Work item:
Reproduce the listing that follows with no differences at all.

Excerpted records:
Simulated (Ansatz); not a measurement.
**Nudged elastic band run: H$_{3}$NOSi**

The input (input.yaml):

Task answer:
Simulated (Ansatz); not a measurement.
**Nudged elastic band run: H$_{3}$NOSi**

The input (input.yaml):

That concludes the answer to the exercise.